• [INFORMATION GIVEN]:
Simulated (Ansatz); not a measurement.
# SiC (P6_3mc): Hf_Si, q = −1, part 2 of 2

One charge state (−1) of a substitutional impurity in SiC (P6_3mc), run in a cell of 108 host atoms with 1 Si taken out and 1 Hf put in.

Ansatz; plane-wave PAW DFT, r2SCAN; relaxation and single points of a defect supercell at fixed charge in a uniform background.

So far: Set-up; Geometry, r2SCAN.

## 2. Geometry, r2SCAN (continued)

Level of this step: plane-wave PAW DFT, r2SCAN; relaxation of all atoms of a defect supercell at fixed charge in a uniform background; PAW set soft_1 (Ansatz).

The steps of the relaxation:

• [ASSIGNMENT]: Repeat every line of the material exactly as given.

• [RESPONSE BOX]:
Simulated (Ansatz); not a measurement.
# SiC (P6_3mc): Hf_Si, q = −1, part 2 of 2

One charge state (−1) of a substitutional impurity in SiC (P6_3mc), run in a cell of 108 host atoms with 1 Si taken out and 1 Hf put in.

Ansatz; plane-wave PAW DFT, r2SCAN; relaxation and single points of a defect supercell at fixed charge in a uniform background.

So far: Set-up; Geometry, r2SCAN.

## 2. Geometry, r2SCAN (continued)

Level of this step: plane-wave PAW DFT, r2SCAN; relaxation of all atoms of a defect supercell at fixed charge in a uniform background; PAW set soft_1 (Ansatz).

The steps of the relaxation:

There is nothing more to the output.